Supplied material
-.-.-
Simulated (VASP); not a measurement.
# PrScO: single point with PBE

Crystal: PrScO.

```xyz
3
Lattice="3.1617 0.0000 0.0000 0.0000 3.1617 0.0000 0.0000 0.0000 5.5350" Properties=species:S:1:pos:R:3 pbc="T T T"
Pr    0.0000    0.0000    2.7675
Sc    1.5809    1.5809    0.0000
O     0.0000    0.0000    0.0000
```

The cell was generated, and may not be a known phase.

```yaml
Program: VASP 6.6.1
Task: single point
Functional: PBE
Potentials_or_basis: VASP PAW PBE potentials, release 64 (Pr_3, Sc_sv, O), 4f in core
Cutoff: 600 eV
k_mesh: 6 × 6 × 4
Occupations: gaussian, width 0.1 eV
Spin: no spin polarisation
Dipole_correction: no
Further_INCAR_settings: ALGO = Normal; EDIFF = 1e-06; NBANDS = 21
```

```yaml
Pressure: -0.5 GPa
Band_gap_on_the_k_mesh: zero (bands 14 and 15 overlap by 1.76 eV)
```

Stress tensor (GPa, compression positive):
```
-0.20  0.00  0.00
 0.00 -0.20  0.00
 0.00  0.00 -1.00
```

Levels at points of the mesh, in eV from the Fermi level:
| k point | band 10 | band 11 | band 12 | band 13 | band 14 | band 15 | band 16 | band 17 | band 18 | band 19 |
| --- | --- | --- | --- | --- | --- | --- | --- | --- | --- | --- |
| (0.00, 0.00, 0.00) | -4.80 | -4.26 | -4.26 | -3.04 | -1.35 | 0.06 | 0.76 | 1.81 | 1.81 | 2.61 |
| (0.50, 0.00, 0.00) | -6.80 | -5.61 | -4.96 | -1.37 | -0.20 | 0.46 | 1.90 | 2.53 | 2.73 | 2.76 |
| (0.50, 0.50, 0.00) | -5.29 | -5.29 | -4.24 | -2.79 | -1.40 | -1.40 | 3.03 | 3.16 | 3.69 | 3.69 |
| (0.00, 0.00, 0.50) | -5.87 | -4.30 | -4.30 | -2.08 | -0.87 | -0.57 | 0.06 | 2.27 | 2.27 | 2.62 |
-.-.-

Work instruction
Set down the lines of the records exactly, from the first one through the line containing "Levels at points", and add nothing else.

Written answer
Simulated (VASP); not a measurement.
# PrScO: single point with PBE

Crystal: PrScO.

```xyz
3
Lattice="3.1617 0.0000 0.0000 0.0000 3.1617 0.0000 0.0000 0.0000 5.5350" Properties=species:S:1:pos:R:3 pbc="T T T"
Pr    0.0000    0.0000    2.7675
Sc    1.5809    1.5809    0.0000
O     0.0000    0.0000    0.0000
```

The cell was generated, and may not be a known phase.

```yaml
Program: VASP 6.6.1
Task: single point
Functional: PBE
Potentials_or_basis: VASP PAW PBE potentials, release 64 (Pr_3, Sc_sv, O), 4f in core
Cutoff: 600 eV
k_mesh: 6 × 6 × 4
Occupations: gaussian, width 0.1 eV
Spin: no spin polarisation
Dipole_correction: no
Further_INCAR_settings: ALGO = Normal; EDIFF = 1e-06; NBANDS = 21
```

```yaml
Pressure: -0.5 GPa
Band_gap_on_the_k_mesh: zero (bands 14 and 15 overlap by 1.76 eV)
```

Stress tensor (GPa, compression positive):
```
-0.20  0.00  0.00
 0.00 -0.20  0.00
 0.00  0.00 -1.00
```

Levels at points of the mesh, in eV from the Fermi level:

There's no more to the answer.